(Assignment):
Restate the full set of records exactly, word for word.

### Entries provided ###

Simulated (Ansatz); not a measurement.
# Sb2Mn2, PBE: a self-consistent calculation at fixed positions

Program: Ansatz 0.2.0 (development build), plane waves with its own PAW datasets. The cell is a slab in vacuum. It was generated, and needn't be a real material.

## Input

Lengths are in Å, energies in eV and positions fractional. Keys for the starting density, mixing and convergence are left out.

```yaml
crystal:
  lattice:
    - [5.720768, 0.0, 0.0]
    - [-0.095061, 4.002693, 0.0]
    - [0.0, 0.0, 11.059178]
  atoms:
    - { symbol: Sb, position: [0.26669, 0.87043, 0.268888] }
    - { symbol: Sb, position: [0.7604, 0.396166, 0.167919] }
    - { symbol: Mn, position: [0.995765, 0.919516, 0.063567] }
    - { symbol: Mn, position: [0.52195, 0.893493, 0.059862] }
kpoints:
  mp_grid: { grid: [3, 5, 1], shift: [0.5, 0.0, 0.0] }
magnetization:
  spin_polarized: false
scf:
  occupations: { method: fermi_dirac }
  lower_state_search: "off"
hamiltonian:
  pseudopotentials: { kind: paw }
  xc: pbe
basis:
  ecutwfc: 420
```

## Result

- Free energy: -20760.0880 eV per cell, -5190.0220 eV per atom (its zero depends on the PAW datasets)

###

(Solution):
Simulated (Ansatz); not a measurement.
# Sb2Mn2, PBE: a self-consistent calculation at fixed positions

Program: Ansatz 0.2.0 (development build), plane waves with its own PAW datasets. The cell is a slab in vacuum. It was generated, and needn't be a real material.

## Input

Lengths are in Å, energies in eV and positions fractional. Keys for the starting density, mixing and convergence are left out.

```yaml
crystal:
  lattice:
    - [5.720768, 0.0, 0.0]
    - [-0.095061, 4.002693, 0.0]
    - [0.0, 0.0, 11.059178]
  atoms:
    - { symbol: Sb, position: [0.26669, 0.87043, 0.268888] }
    - { symbol: Sb, position: [0.7604, 0.396166, 0.167919] }
    - { symbol: Mn, position: [0.995765, 0.919516, 0.063567] }
    - { symbol: Mn, position: [0.52195, 0.893493, 0.059862] }
kpoints:
  mp_grid: { grid: [3, 5, 1], shift: [0.5, 0.0, 0.0] }
magnetization:
  spin_polarized: false
scf:
  occupations: { method: fermi_dirac }
  lower_state_search: "off"
hamiltonian:
  pseudopotentials: { kind: paw }
  xc: pbe
basis:
  ecutwfc: 420
```

## Result

- Free energy: -20760.0880 eV per cell, -5190.0220 eV per atom (its zero depends on the PAW datasets)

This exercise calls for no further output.